(SUPPLIED MATERIAL begins)

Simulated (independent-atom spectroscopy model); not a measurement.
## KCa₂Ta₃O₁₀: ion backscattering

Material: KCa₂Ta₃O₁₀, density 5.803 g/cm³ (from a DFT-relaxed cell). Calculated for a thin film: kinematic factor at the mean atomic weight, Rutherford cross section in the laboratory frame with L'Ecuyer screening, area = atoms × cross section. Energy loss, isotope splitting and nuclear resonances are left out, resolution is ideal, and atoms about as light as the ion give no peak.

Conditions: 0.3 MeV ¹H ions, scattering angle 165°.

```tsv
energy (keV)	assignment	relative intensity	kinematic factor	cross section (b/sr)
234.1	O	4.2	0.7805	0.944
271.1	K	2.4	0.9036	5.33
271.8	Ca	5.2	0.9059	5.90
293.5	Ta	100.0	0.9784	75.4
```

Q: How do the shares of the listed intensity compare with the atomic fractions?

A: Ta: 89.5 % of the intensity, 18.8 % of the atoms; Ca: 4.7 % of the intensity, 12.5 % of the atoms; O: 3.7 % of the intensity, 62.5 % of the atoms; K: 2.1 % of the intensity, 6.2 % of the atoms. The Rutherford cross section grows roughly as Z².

(SUPPLIED MATERIAL ends)

BRIEF: Begin with the line that has "## KCa₂Ta₃O₁₀: ion backscattering" in the listing above and end after the line that has "Q: How do the"; output those lines exactly.

EXERCISE RESULT:
## KCa₂Ta₃O₁₀: ion backscattering

Material: KCa₂Ta₃O₁₀, density 5.803 g/cm³ (from a DFT-relaxed cell). Calculated for a thin film: kinematic factor at the mean atomic weight, Rutherford cross section in the laboratory frame with L'Ecuyer screening, area = atoms × cross section. Energy loss, isotope splitting and nuclear resonances are left out, resolution is ideal, and atoms about as light as the ion give no peak.

Conditions: 0.3 MeV ¹H ions, scattering angle 165°.

```tsv
energy (keV)	assignment	relative intensity	kinematic factor	cross section (b/sr)
234.1	O	4.2	0.7805	0.944
271.1	K	2.4	0.9036	5.33
271.8	Ca	5.2	0.9059	5.90
293.5	Ta	100.0	0.9784	75.4
```

Q: How do the shares of the listed intensity compare with the atomic fractions?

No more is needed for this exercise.